▸ **Data**:
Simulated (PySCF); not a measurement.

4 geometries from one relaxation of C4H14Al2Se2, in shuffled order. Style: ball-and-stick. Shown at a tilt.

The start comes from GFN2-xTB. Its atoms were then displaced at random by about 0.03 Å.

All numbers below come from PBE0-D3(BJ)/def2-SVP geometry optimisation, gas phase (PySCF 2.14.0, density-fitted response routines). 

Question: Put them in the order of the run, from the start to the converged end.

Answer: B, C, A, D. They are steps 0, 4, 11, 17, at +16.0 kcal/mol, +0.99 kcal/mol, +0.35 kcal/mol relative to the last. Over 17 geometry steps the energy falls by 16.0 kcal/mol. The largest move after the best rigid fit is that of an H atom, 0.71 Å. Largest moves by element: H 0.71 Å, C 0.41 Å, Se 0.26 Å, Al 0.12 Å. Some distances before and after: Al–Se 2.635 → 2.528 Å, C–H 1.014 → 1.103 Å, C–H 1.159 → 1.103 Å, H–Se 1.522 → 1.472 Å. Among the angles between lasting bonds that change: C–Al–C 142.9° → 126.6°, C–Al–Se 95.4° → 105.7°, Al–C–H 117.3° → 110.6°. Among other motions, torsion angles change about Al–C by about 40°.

▸ **Work instruction**: Reproduce word for word only the first line of the listing above and each line after it through the line with "Question: Put them".

▸ **Task result**:
Simulated (PySCF); not a measurement.

4 geometries from one relaxation of C4H14Al2Se2, in shuffled order. Style: ball-and-stick. Shown at a tilt.

The start comes from GFN2-xTB. Its atoms were then displaced at random by about 0.03 Å.

All numbers below come from PBE0-D3(BJ)/def2-SVP geometry optimisation, gas phase (PySCF 2.14.0, density-fitted response routines). 

Question: Put them in the order of the run, from the start to the converged end.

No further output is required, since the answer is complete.